BRIEF |
Repeat the first line of the listing and each line after it, exactly, through the line containing "Ba 1 | 7.35 |".

DATA EXTRACT |
*****

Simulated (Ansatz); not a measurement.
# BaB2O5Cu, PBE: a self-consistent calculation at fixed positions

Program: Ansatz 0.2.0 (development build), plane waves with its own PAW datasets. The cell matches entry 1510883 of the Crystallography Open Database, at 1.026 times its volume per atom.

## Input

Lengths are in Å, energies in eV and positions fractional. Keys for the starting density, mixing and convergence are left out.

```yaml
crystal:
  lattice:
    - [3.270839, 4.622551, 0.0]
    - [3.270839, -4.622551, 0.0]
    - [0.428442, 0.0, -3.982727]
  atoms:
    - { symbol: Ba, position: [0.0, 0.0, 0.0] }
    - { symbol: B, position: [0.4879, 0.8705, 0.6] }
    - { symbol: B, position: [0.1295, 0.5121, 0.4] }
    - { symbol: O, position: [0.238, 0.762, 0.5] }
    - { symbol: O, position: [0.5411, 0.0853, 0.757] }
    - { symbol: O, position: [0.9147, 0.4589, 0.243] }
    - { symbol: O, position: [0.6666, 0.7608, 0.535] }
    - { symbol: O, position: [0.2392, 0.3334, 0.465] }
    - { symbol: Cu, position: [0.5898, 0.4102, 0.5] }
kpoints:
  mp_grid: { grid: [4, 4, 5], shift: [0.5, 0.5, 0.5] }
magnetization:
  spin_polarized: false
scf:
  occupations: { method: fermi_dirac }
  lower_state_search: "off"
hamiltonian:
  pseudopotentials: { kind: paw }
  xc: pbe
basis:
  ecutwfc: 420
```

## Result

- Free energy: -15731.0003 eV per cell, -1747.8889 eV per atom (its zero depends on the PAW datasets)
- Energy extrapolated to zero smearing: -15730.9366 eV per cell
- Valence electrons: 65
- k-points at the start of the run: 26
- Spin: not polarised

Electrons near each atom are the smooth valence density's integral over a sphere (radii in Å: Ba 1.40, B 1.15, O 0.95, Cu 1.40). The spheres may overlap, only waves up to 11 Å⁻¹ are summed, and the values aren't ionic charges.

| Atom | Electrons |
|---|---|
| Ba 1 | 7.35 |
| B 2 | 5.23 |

*****

ANSWER BOX |
Simulated (Ansatz); not a measurement.
# BaB2O5Cu, PBE: a self-consistent calculation at fixed positions

Program: Ansatz 0.2.0 (development build), plane waves with its own PAW datasets. The cell matches entry 1510883 of the Crystallography Open Database, at 1.026 times its volume per atom.

## Input

Lengths are in Å, energies in eV and positions fractional. Keys for the starting density, mixing and convergence are left out.

```yaml
crystal:
  lattice:
    - [3.270839, 4.622551, 0.0]
    - [3.270839, -4.622551, 0.0]
    - [0.428442, 0.0, -3.982727]
  atoms:
    - { symbol: Ba, position: [0.0, 0.0, 0.0] }
    - { symbol: B, position: [0.4879, 0.8705, 0.6] }
    - { symbol: B, position: [0.1295, 0.5121, 0.4] }
    - { symbol: O, position: [0.238, 0.762, 0.5] }
    - { symbol: O, position: [0.5411, 0.0853, 0.757] }
    - { symbol: O, position: [0.9147, 0.4589, 0.243] }
    - { symbol: O, position: [0.6666, 0.7608, 0.535] }
    - { symbol: O, position: [0.2392, 0.3334, 0.465] }
    - { symbol: Cu, position: [0.5898, 0.4102, 0.5] }
kpoints:
  mp_grid: { grid: [4, 4, 5], shift: [0.5, 0.5, 0.5] }
magnetization:
  spin_polarized: false
scf:
  occupations: { method: fermi_dirac }
  lower_state_search: "off"
hamiltonian:
  pseudopotentials: { kind: paw }
  xc: pbe
basis:
  ecutwfc: 420
```

## Result

- Free energy: -15731.0003 eV per cell, -1747.8889 eV per atom (its zero depends on the PAW datasets)
- Energy extrapolated to zero smearing: -15730.9366 eV per cell
- Valence electrons: 65
- k-points at the start of the run: 26
- Spin: not polarised

Electrons near each atom are the smooth valence density's integral over a sphere (radii in Å: Ba 1.40, B 1.15, O 0.95, Cu 1.40). The spheres may overlap, only waves up to 11 Å⁻¹ are summed, and the values aren't ionic charges.

| Atom | Electrons |
|---|---|
| Ba 1 | 7.35 |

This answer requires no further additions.